==========
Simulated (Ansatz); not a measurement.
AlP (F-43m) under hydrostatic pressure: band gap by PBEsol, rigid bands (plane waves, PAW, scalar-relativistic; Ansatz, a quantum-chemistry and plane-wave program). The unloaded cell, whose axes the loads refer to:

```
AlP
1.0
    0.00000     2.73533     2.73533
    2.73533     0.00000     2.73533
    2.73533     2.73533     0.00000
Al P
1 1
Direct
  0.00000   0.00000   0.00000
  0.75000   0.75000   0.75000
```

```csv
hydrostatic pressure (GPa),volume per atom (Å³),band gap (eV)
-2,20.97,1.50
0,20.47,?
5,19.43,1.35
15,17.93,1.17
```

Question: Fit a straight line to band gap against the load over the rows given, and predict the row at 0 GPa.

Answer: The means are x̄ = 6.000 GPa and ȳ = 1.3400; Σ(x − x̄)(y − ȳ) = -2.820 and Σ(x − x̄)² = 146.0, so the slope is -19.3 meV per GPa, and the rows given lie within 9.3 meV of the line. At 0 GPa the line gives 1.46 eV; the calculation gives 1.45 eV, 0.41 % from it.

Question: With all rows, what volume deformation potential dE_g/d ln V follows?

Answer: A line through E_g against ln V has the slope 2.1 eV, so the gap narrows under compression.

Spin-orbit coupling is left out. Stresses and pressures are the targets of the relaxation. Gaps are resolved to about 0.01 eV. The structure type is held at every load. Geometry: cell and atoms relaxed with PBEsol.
==========

Requirement —
Word for word, output the lines of the data from its first line through the line where "Answer: A line" appears, and stop there.

Result —
Simulated (Ansatz); not a measurement.
AlP (F-43m) under hydrostatic pressure: band gap by PBEsol, rigid bands (plane waves, PAW, scalar-relativistic; Ansatz, a quantum-chemistry and plane-wave program). The unloaded cell, whose axes the loads refer to:

```
AlP
1.0
    0.00000     2.73533     2.73533
    2.73533     0.00000     2.73533
    2.73533     2.73533     0.00000
Al P
1 1
Direct
  0.00000   0.00000   0.00000
  0.75000   0.75000   0.75000
```

```csv
hydrostatic pressure (GPa),volume per atom (Å³),band gap (eV)
-2,20.97,1.50
0,20.47,?
5,19.43,1.35
15,17.93,1.17
```

Question: Fit a straight line to band gap against the load over the rows given, and predict the row at 0 GPa.

Answer: The means are x̄ = 6.000 GPa and ȳ = 1.3400; Σ(x − x̄)(y − ȳ) = -2.820 and Σ(x − x̄)² = 146.0, so the slope is -19.3 meV per GPa, and the rows given lie within 9.3 meV of the line. At 0 GPa the line gives 1.46 eV; the calculation gives 1.45 eV, 0.41 % from it.

Question: With all rows, what volume deformation potential dE_g/d ln V follows?

Answer: A line through E_g against ln V has the slope 2.1 eV, so the gap narrows under compression.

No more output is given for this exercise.